Required action => What follows are records. Restate all of them word for word.

=== Available data ===
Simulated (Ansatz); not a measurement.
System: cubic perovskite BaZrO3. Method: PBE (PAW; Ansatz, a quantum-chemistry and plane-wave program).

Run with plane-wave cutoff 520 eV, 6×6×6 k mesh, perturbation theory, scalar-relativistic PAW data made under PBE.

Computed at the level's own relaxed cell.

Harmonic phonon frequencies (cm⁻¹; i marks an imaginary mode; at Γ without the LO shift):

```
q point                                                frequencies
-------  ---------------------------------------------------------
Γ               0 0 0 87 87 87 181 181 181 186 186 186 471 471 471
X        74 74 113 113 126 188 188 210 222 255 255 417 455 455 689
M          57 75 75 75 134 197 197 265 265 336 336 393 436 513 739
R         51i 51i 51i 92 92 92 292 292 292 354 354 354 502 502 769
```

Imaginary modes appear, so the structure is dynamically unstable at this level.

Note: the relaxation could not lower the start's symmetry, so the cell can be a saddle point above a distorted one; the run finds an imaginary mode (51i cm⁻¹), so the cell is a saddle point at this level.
===

Task response =>
Simulated (Ansatz); not a measurement.
System: cubic perovskite BaZrO3. Method: PBE (PAW; Ansatz, a quantum-chemistry and plane-wave program).

Run with plane-wave cutoff 520 eV, 6×6×6 k mesh, perturbation theory, scalar-relativistic PAW data made under PBE.

Computed at the level's own relaxed cell.

Harmonic phonon frequencies (cm⁻¹; i marks an imaginary mode; at Γ without the LO shift):

```
q point                                                frequencies
-------  ---------------------------------------------------------
Γ               0 0 0 87 87 87 181 181 181 186 186 186 471 471 471
X        74 74 113 113 126 188 188 210 222 255 255 417 455 455 689
M          57 75 75 75 134 197 197 265 265 336 336 393 436 513 739
R         51i 51i 51i 92 92 92 292 292 292 354 354 354 502 502 769
```

Imaginary modes appear, so the structure is dynamically unstable at this level.

Note: the relaxation could not lower the start's symmetry, so the cell can be a saddle point above a distorted one; the run finds an imaginary mode (51i cm⁻¹), so the cell is a saddle point at this level.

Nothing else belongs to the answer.